+===+
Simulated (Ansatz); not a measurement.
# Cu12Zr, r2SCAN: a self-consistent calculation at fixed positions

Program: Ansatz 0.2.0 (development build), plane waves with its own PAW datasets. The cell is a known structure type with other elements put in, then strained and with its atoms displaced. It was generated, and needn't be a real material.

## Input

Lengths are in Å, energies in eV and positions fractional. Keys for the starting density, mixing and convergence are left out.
+===+

Copy out every line of the data above, exactly as given.

• _Written reply_
Simulated (Ansatz); not a measurement.
# Cu12Zr, r2SCAN: a self-consistent calculation at fixed positions

Program: Ansatz 0.2.0 (development build), plane waves with its own PAW datasets. The cell is a known structure type with other elements put in, then strained and with its atoms displaced. It was generated, and needn't be a real material.

## Input

Lengths are in Å, energies in eV and positions fractional. Keys for the starting density, mixing and convergence are left out.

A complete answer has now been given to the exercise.